# [Work order]
Please reproduce exactly the lines that begin the listing below, up to and including the line where "At what volume" occurs.

# [Supplied entries]
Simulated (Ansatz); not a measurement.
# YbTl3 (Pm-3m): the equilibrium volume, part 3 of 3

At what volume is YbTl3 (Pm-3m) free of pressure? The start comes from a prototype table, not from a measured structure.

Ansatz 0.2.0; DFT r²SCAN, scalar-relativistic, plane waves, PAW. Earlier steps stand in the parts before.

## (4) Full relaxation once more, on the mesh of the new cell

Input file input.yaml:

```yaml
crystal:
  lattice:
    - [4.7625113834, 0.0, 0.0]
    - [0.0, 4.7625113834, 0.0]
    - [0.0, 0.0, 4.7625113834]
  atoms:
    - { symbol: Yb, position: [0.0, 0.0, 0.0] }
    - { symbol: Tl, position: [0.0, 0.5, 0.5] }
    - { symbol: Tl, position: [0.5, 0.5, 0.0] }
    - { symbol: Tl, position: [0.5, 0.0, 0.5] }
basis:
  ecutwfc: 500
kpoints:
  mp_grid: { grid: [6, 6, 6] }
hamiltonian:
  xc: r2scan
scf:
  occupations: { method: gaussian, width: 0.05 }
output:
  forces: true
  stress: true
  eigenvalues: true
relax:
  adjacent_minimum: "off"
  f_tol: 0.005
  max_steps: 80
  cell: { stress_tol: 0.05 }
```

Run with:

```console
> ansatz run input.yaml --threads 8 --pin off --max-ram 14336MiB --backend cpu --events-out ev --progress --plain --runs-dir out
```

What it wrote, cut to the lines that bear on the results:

# [Answer section]
Simulated (Ansatz); not a measurement.
# YbTl3 (Pm-3m): the equilibrium volume, part 3 of 3

At what volume is YbTl3 (Pm-3m) free of pressure? The start comes from a prototype table, not from a measured structure.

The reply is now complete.